*Work task:* Your task is to transcribe the entries below exactly, from their first line down to the line containing "How strong is", and to stop there.

::::

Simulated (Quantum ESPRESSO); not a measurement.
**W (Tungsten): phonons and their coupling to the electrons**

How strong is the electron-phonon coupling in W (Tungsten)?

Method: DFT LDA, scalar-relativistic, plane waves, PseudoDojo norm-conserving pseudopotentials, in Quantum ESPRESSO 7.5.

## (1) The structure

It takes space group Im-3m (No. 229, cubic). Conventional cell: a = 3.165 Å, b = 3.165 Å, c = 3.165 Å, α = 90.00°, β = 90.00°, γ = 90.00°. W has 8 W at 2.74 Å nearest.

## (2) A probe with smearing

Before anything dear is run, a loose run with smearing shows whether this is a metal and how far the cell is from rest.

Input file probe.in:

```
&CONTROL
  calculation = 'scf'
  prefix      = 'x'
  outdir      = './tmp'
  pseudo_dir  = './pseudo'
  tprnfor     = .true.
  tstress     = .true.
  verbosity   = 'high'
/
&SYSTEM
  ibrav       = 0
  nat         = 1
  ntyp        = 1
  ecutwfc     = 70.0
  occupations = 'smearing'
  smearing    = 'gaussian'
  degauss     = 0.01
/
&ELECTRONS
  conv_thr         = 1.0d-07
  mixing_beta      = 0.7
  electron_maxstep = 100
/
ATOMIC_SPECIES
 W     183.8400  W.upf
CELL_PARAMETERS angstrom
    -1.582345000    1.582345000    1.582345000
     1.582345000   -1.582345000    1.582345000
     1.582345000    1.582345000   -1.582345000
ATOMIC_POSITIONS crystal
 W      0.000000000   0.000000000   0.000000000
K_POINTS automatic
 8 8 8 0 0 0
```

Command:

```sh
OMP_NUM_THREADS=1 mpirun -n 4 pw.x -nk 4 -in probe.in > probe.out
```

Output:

::::

*Written reply:*
Simulated (Quantum ESPRESSO); not a measurement.
**W (Tungsten): phonons and their coupling to the electrons**

How strong is the electron-phonon coupling in W (Tungsten)?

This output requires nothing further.